Up to and including the line with "471 | -15.0 |", reproduce the listing below exactly, beginning at its first line.

•••

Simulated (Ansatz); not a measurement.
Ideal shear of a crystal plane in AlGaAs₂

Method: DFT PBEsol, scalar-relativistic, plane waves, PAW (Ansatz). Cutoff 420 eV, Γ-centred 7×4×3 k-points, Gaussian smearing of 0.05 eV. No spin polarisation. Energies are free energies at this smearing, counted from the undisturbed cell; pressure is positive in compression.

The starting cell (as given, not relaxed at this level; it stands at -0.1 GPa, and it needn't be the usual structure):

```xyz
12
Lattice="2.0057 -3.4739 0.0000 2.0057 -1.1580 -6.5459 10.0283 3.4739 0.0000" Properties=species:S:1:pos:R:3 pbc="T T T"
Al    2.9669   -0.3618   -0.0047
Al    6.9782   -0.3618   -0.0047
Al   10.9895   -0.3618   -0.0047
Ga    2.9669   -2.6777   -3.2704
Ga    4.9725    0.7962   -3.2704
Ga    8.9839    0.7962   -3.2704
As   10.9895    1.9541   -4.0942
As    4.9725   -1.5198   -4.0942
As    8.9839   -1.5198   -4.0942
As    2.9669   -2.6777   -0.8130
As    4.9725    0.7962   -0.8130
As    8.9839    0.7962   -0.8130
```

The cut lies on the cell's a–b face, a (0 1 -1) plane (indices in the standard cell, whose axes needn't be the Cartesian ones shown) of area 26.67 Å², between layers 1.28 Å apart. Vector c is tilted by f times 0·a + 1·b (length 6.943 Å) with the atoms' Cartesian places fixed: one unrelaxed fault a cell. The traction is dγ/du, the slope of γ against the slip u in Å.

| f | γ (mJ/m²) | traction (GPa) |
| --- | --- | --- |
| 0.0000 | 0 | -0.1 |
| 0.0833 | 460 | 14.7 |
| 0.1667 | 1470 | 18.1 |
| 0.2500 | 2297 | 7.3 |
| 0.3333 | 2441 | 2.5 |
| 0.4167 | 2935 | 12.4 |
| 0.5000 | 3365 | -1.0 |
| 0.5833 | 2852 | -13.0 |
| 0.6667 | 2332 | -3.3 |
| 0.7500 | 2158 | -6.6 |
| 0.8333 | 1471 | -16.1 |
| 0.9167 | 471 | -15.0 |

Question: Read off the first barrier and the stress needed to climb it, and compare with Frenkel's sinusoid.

•••

-- Your solution --
Simulated (Ansatz); not a measurement.
Ideal shear of a crystal plane in AlGaAs₂

Method: DFT PBEsol, scalar-relativistic, plane waves, PAW (Ansatz). Cutoff 420 eV, Γ-centred 7×4×3 k-points, Gaussian smearing of 0.05 eV. No spin polarisation. Energies are free energies at this smearing, counted from the undisturbed cell; pressure is positive in compression.

The starting cell (as given, not relaxed at this level; it stands at -0.1 GPa, and it needn't be the usual structure):

```xyz
12
Lattice="2.0057 -3.4739 0.0000 2.0057 -1.1580 -6.5459 10.0283 3.4739 0.0000" Properties=species:S:1:pos:R:3 pbc="T T T"
Al    2.9669   -0.3618   -0.0047
Al    6.9782   -0.3618   -0.0047
Al   10.9895   -0.3618   -0.0047
Ga    2.9669   -2.6777   -3.2704
Ga    4.9725    0.7962   -3.2704
Ga    8.9839    0.7962   -3.2704
As   10.9895    1.9541   -4.0942
As    4.9725   -1.5198   -4.0942
As    8.9839   -1.5198   -4.0942
As    2.9669   -2.6777   -0.8130
As    4.9725    0.7962   -0.8130
As    8.9839    0.7962   -0.8130
```

The cut lies on the cell's a–b face, a (0 1 -1) plane (indices in the standard cell, whose axes needn't be the Cartesian ones shown) of area 26.67 Å², between layers 1.28 Å apart. Vector c is tilted by f times 0·a + 1·b (length 6.943 Å) with the atoms' Cartesian places fixed: one unrelaxed fault a cell. The traction is dγ/du, the slope of γ against the slip u in Å.

| f | γ (mJ/m²) | traction (GPa) |
| --- | --- | --- |
| 0.0000 | 0 | -0.1 |
| 0.0833 | 460 | 14.7 |
| 0.1667 | 1470 | 18.1 |
| 0.2500 | 2297 | 7.3 |
| 0.3333 | 2441 | 2.5 |
| 0.4167 | 2935 | 12.4 |
| 0.5000 | 3365 | -1.0 |
| 0.5833 | 2852 | -13.0 |
| 0.6667 | 2332 | -3.3 |
| 0.7500 | 2158 | -6.6 |
| 0.8333 | 1471 | -16.1 |
| 0.9167 | 471 | -15.0 |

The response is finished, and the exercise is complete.